RECORD EXCERPTS:
------------------------------------------------

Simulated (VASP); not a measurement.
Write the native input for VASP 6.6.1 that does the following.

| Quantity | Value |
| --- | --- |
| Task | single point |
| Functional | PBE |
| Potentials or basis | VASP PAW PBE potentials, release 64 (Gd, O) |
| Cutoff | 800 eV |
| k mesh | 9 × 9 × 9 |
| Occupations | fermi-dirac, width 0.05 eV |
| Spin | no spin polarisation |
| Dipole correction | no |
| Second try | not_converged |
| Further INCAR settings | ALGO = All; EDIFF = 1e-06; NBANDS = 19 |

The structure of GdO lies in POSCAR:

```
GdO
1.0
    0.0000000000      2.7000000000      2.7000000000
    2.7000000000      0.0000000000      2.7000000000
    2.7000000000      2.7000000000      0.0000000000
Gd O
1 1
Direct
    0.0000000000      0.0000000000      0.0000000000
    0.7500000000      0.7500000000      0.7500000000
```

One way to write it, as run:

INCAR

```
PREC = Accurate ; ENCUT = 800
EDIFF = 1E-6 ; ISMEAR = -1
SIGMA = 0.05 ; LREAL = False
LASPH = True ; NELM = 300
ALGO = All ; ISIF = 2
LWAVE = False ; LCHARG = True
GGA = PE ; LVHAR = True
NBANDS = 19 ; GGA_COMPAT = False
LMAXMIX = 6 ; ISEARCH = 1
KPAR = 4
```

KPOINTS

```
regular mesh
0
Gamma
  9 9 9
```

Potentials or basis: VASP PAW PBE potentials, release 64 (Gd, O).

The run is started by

------------------------------------------------

WORK ORDER: Your answer must be the full listing, restated word for word.

EXERCISE OUTPUT:
Simulated (VASP); not a measurement.
Write the native input for VASP 6.6.1 that does the following.

| Quantity | Value |
| --- | --- |
| Task | single point |
| Functional | PBE |
| Potentials or basis | VASP PAW PBE potentials, release 64 (Gd, O) |
| Cutoff | 800 eV |
| k mesh | 9 × 9 × 9 |
| Occupations | fermi-dirac, width 0.05 eV |
| Spin | no spin polarisation |
| Dipole correction | no |
| Second try | not_converged |
| Further INCAR settings | ALGO = All; EDIFF = 1e-06; NBANDS = 19 |

The structure of GdO lies in POSCAR:

```
GdO
1.0
    0.0000000000      2.7000000000      2.7000000000
    2.7000000000      0.0000000000      2.7000000000
    2.7000000000      2.7000000000      0.0000000000
Gd O
1 1
Direct
    0.0000000000      0.0000000000      0.0000000000
    0.7500000000      0.7500000000      0.7500000000
```

One way to write it, as run:

INCAR

```
PREC = Accurate ; ENCUT = 800
EDIFF = 1E-6 ; ISMEAR = -1
SIGMA = 0.05 ; LREAL = False
LASPH = True ; NELM = 300
ALGO = All ; ISIF = 2
LWAVE = False ; LCHARG = True
GGA = PE ; LVHAR = True
NBANDS = 19 ; GGA_COMPAT = False
LMAXMIX = 6 ; ISEARCH = 1
KPAR = 4
```

KPOINTS

```
regular mesh
0
Gamma
  9 9 9
```

Potentials or basis: VASP PAW PBE potentials, release 64 (Gd, O).

The run is started by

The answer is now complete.